• [ACTION ITEM]: In full and word for word, copy the records that follow.

• [MATERIAL SHOWN]:
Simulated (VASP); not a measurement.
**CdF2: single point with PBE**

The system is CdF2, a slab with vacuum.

• [EXERCISE OUTPUT]:
Simulated (VASP); not a measurement.
**CdF2: single point with PBE**

The system is CdF2, a slab with vacuum.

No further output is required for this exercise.